> **SUPPLIED RECORDS**:
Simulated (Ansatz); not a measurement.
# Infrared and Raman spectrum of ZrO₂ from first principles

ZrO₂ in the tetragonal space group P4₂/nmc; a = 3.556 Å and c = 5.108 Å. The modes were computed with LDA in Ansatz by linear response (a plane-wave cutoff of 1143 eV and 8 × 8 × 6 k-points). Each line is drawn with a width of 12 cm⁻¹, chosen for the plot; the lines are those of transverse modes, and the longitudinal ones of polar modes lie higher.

> **WORK INSTRUCTION**: Extract the whole listing, character for character.

> **TASK SOLUTION**:
Simulated (Ansatz); not a measurement.
# Infrared and Raman spectrum of ZrO₂ from first principles

ZrO₂ in the tetragonal space group P4₂/nmc; a = 3.556 Å and c = 5.108 Å. The modes were computed with LDA in Ansatz by linear response (a plane-wave cutoff of 1143 eV and 8 × 8 × 6 k-points). Each line is drawn with a width of 12 cm⁻¹, chosen for the plot; the lines are those of transverse modes, and the longitudinal ones of polar modes lie higher.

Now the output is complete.